All of the data below is to be printed again exactly.

━━━━━━━━━━━━━━━━━━━━
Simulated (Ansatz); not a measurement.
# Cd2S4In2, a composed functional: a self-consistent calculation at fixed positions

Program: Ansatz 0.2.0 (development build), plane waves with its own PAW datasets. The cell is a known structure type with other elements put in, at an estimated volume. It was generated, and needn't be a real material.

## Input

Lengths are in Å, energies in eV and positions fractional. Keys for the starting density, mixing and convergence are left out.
━━━━━━━━━━━━━━━━━━━━

### Written solution
Simulated (Ansatz); not a measurement.
# Cd2S4In2, a composed functional: a self-consistent calculation at fixed positions

Program: Ansatz 0.2.0 (development build), plane waves with its own PAW datasets. The cell is a known structure type with other elements put in, at an estimated volume. It was generated, and needn't be a real material.

## Input

Lengths are in Å, energies in eV and positions fractional. Keys for the starting density, mixing and convergence are left out.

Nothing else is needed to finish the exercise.